PROVIDED RECORDS:
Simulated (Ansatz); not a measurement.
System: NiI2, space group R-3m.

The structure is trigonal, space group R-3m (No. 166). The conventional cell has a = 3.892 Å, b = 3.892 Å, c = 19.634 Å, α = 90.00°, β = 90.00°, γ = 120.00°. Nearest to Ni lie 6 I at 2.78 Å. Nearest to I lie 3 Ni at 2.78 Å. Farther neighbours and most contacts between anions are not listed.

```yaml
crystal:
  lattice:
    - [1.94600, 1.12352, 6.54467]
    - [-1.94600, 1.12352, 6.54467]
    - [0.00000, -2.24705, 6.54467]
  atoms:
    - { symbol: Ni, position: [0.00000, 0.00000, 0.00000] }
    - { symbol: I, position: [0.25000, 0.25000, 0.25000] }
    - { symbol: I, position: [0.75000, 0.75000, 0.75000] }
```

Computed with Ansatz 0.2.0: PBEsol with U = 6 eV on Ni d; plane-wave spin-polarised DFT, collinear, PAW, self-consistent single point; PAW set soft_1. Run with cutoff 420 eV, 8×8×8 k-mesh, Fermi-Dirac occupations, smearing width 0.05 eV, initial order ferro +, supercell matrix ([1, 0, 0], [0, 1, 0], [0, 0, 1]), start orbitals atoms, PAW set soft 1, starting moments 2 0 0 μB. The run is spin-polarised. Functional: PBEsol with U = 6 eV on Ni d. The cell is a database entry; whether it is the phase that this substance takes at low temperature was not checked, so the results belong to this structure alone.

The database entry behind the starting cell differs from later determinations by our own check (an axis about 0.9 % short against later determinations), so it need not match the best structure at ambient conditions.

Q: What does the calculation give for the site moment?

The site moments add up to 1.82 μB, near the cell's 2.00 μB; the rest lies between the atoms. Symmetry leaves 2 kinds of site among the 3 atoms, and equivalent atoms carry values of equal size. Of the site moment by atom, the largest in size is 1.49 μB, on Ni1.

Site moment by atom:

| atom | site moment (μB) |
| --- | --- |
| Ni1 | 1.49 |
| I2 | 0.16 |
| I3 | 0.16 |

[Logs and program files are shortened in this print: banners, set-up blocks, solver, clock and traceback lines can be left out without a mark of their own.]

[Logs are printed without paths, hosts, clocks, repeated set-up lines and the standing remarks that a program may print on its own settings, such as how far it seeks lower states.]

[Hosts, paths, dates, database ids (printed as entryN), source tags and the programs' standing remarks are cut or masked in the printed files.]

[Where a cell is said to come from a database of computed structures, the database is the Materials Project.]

REQUIREMENT:
Please copy only these lines, exactly: the first line of the records through the line containing "Computed with Ansatz", ends included.

RESPONSE:
Simulated (Ansatz); not a measurement.
System: NiI2, space group R-3m.

The structure is trigonal, space group R-3m (No. 166). The conventional cell has a = 3.892 Å, b = 3.892 Å, c = 19.634 Å, α = 90.00°, β = 90.00°, γ = 120.00°. Nearest to Ni lie 6 I at 2.78 Å. Nearest to I lie 3 Ni at 2.78 Å. Farther neighbours and most contacts between anions are not listed.

```yaml
crystal:
  lattice:
    - [1.94600, 1.12352, 6.54467]
    - [-1.94600, 1.12352, 6.54467]
    - [0.00000, -2.24705, 6.54467]
  atoms:
    - { symbol: Ni, position: [0.00000, 0.00000, 0.00000] }
    - { symbol: I, position: [0.25000, 0.25000, 0.25000] }
    - { symbol: I, position: [0.75000, 0.75000, 0.75000] }
```

Computed with Ansatz 0.2.0: PBEsol with U = 6 eV on Ni d; plane-wave spin-polarised DFT, collinear, PAW, self-consistent single point; PAW set soft_1. Run with cutoff 420 eV, 8×8×8 k-mesh, Fermi-Dirac occupations, smearing width 0.05 eV, initial order ferro +, supercell matrix ([1, 0, 0], [0, 1, 0], [0, 0, 1]), start orbitals atoms, PAW set soft 1, starting moments 2 0 0 μB. The run is spin-polarised. Functional: PBEsol with U = 6 eV on Ni d. The cell is a database entry; whether it is the phase that this substance takes at low temperature was not checked, so the results belong to this structure alone.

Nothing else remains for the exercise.